Two lines mark the range in the entries below: the one holding "8.55 | 1.59 |" and the one holding "8.85 | -0.26 |". Set down those two and all lines between them, exactly.

[[ EXTRACTED DATA open ]]
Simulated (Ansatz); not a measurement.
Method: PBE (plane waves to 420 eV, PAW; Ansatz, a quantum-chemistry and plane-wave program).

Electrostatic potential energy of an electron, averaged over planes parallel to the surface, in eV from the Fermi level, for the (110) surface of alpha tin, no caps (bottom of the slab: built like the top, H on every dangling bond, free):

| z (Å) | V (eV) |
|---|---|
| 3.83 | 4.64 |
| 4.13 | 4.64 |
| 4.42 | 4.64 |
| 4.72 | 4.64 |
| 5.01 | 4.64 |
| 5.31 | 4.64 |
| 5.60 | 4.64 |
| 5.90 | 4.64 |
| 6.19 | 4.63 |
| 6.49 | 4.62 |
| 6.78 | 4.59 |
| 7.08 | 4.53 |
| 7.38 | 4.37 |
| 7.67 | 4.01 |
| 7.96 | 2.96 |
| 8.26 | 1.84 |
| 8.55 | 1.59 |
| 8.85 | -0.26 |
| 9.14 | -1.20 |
[[ EXTRACTED DATA closed ]]

-- WRITTEN ANSWER --
| 8.55 | 1.59 |
| 8.85 | -0.26 |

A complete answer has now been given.